Segment Start: Data records

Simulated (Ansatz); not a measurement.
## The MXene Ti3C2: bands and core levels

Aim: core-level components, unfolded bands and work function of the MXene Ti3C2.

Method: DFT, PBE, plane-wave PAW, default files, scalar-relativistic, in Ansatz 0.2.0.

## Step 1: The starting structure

Segment End: Data records

**Action item:** Each line above should be duplicated without any alteration.

**Exercise answer:**
Simulated (Ansatz); not a measurement.
## The MXene Ti3C2: bands and core levels

Aim: core-level components, unfolded bands and work function of the MXene Ti3C2.

Method: DFT, PBE, plane-wave PAW, default files, scalar-relativistic, in Ansatz 0.2.0.

## Step 1: The starting structure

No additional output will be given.